- **Work order**
Output only the stretch of the listing that starts at the line containing "## Ni vacancy (V_Ni) in NiAl (Pm-3m)" and ends at the line containing "Point groups are", reproduced exactly with both ends.

- **Input data**
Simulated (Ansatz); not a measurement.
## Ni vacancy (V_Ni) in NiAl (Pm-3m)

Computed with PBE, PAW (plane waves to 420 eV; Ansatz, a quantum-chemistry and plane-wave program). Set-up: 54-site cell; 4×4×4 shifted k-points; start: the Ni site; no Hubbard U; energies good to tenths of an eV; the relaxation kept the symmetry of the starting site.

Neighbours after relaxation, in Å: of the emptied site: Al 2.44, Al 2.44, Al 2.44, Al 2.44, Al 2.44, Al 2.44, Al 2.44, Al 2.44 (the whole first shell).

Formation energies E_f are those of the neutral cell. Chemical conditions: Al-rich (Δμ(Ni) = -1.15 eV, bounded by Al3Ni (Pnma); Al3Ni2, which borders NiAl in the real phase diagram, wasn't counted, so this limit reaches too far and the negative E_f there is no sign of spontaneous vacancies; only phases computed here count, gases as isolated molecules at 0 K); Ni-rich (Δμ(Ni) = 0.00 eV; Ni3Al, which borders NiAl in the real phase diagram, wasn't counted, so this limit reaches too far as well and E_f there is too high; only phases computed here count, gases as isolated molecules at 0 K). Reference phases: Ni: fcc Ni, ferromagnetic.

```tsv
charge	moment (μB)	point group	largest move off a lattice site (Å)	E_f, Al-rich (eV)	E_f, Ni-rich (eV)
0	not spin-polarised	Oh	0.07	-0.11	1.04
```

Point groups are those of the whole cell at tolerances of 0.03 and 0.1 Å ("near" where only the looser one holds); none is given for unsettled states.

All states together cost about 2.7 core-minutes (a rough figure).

- **Exercise answer**
## Ni vacancy (V_Ni) in NiAl (Pm-3m)

Computed with PBE, PAW (plane waves to 420 eV; Ansatz, a quantum-chemistry and plane-wave program). Set-up: 54-site cell; 4×4×4 shifted k-points; start: the Ni site; no Hubbard U; energies good to tenths of an eV; the relaxation kept the symmetry of the starting site.

Neighbours after relaxation, in Å: of the emptied site: Al 2.44, Al 2.44, Al 2.44, Al 2.44, Al 2.44, Al 2.44, Al 2.44, Al 2.44 (the whole first shell).

Formation energies E_f are those of the neutral cell. Chemical conditions: Al-rich (Δμ(Ni) = -1.15 eV, bounded by Al3Ni (Pnma); Al3Ni2, which borders NiAl in the real phase diagram, wasn't counted, so this limit reaches too far and the negative E_f there is no sign of spontaneous vacancies; only phases computed here count, gases as isolated molecules at 0 K); Ni-rich (Δμ(Ni) = 0.00 eV; Ni3Al, which borders NiAl in the real phase diagram, wasn't counted, so this limit reaches too far as well and E_f there is too high; only phases computed here count, gases as isolated molecules at 0 K). Reference phases: Ni: fcc Ni, ferromagnetic.

```tsv
charge	moment (μB)	point group	largest move off a lattice site (Å)	E_f, Al-rich (eV)	E_f, Ni-rich (eV)
0	not spin-polarised	Oh	0.07	-0.11	1.04
```

Point groups are those of the whole cell at tolerances of 0.03 and 0.1 Å ("near" where only the looser one holds); none is given for unsettled states.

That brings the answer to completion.